» **ENTRIES SHOWN**:
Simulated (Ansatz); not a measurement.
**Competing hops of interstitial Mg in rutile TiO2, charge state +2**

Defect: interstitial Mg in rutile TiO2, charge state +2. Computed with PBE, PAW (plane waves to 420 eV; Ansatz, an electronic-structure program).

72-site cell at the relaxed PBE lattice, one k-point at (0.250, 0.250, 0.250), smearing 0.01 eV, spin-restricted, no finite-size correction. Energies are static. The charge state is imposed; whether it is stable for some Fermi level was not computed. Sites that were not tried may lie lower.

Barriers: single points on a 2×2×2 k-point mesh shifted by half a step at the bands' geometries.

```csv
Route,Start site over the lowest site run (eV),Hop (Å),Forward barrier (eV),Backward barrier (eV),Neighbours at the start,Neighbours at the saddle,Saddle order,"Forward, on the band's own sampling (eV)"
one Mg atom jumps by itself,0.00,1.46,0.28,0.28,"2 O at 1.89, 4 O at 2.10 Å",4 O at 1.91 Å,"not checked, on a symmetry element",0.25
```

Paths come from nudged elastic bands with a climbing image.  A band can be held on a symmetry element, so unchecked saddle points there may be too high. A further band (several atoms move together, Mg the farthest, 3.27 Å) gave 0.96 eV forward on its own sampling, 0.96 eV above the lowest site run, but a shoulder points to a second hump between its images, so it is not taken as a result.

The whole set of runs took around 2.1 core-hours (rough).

» **REQUIRED ACTION**:
Reproduce word for word the material above, beginning with the line that contains "Barriers: single points" and ending with the line that contains "Paths come from".

» **YOUR SOLUTION**:
Barriers: single points on a 2×2×2 k-point mesh shifted by half a step at the bands' geometries.

```csv
Route,Start site over the lowest site run (eV),Hop (Å),Forward barrier (eV),Backward barrier (eV),Neighbours at the start,Neighbours at the saddle,Saddle order,"Forward, on the band's own sampling (eV)"
one Mg atom jumps by itself,0.00,1.46,0.28,0.28,"2 O at 1.89, 4 O at 2.10 Å",4 O at 1.91 Å,"not checked, on a symmetry element",0.25
```

Paths come from nudged elastic bands with a climbing image.  A band can be held on a symmetry element, so unchecked saddle points there may be too high. A further band (several atoms move together, Mg the farthest, 3.27 Å) gave 0.96 eV forward on its own sampling, 0.96 eV above the lowest site run, but a shoulder points to a second hump between its images, so it is not taken as a result.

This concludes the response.